## EXTRACTED MATERIAL
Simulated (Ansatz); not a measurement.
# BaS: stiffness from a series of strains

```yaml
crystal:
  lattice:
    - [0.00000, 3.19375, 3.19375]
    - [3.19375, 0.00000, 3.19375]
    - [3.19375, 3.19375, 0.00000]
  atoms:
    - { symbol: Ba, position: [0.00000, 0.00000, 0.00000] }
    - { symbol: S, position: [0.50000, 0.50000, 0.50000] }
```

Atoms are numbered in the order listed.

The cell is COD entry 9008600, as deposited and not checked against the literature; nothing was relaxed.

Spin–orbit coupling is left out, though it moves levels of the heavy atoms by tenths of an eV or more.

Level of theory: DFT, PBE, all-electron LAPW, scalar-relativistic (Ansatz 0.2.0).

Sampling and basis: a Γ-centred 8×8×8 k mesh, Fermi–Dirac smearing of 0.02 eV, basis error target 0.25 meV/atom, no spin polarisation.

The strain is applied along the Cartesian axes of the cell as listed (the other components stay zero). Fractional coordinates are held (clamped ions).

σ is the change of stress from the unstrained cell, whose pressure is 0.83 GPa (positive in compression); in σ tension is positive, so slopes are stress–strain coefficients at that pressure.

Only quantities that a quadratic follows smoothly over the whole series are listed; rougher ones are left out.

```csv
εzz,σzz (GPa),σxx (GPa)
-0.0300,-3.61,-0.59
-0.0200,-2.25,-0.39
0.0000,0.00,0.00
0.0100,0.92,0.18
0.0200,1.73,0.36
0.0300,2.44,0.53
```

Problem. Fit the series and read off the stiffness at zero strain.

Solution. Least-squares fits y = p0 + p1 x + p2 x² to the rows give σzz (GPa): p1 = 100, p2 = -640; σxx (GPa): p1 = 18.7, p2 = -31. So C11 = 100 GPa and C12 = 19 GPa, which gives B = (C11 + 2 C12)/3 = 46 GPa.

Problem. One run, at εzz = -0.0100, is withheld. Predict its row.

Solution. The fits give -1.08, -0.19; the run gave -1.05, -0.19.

## ASSIGNED TASK
When you reach the line containing "Level of theory: DFT, PBE, all-electron" in the data above, start copying exactly, and stop after the line containing "Sampling and basis: a".

## TASK SOLUTION
Level of theory: DFT, PBE, all-electron LAPW, scalar-relativistic (Ansatz 0.2.0).

Sampling and basis: a Γ-centred 8×8×8 k mesh, Fermi–Dirac smearing of 0.02 eV, basis error target 0.25 meV/atom, no spin polarisation.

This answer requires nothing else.